◆ **SUPPLIED RECORDS**:
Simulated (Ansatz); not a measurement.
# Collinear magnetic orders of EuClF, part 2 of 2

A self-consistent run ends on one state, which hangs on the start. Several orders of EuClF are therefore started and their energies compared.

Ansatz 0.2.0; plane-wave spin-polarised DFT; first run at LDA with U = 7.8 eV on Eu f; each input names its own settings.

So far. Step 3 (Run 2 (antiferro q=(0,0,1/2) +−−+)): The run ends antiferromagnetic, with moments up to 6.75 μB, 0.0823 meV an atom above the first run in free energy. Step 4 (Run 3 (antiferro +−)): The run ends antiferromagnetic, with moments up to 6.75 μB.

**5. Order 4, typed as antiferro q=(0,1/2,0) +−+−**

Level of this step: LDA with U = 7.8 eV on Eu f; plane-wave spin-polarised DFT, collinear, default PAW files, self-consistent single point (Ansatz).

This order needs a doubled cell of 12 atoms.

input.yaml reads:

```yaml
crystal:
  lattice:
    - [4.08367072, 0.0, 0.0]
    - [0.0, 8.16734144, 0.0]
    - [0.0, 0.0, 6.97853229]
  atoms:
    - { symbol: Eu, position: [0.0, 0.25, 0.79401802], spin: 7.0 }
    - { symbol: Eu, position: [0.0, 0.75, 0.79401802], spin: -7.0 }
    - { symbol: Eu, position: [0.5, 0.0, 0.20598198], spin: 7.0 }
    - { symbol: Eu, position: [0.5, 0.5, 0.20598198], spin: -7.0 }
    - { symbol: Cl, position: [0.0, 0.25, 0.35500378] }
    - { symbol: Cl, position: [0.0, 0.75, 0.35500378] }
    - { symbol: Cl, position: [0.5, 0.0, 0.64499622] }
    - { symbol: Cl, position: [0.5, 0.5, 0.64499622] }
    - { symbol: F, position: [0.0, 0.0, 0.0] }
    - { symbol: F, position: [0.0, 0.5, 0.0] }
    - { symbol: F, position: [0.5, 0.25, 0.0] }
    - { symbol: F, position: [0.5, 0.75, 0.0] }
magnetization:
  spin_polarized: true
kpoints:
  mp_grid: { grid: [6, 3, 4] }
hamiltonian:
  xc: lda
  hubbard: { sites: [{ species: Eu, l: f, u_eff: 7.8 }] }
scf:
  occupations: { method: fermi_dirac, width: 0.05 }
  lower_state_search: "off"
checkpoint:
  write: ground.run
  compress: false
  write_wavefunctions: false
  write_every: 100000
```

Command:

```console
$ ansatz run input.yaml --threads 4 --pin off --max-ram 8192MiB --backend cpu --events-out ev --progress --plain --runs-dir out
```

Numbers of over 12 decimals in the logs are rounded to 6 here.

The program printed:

◆ **WORK TASK**: All lines from the start of the entries through the line where "Ansatz 0.2.0; plane-wave" sits should be duplicated exactly, with nothing else in the output.

◆ **ANSWER SPACE**:
Simulated (Ansatz); not a measurement.
# Collinear magnetic orders of EuClF, part 2 of 2

A self-consistent run ends on one state, which hangs on the start. Several orders of EuClF are therefore started and their energies compared.

Ansatz 0.2.0; plane-wave spin-polarised DFT; first run at LDA with U = 7.8 eV on Eu f; each input names its own settings.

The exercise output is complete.